◇ ◇ ◇
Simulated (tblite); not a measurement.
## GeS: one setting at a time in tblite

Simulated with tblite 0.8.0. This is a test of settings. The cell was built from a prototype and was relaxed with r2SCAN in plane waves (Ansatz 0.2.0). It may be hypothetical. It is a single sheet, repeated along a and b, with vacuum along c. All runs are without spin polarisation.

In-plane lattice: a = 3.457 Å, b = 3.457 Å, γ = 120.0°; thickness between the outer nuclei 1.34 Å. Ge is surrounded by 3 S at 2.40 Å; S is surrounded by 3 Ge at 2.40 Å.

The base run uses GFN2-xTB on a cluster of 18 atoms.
◇ ◇ ◇

## Assignment
Reproduce every record word for word.

## Task result
Simulated (tblite); not a measurement.
## GeS: one setting at a time in tblite

Simulated with tblite 0.8.0. This is a test of settings. The cell was built from a prototype and was relaxed with r2SCAN in plane waves (Ansatz 0.2.0). It may be hypothetical. It is a single sheet, repeated along a and b, with vacuum along c. All runs are without spin polarisation.

In-plane lattice: a = 3.457 Å, b = 3.457 Å, γ = 120.0°; thickness between the outer nuclei 1.34 Å. Ge is surrounded by 3 S at 2.40 Å; S is surrounded by 3 Ge at 2.40 Å.

The base run uses GFN2-xTB on a cluster of 18 atoms.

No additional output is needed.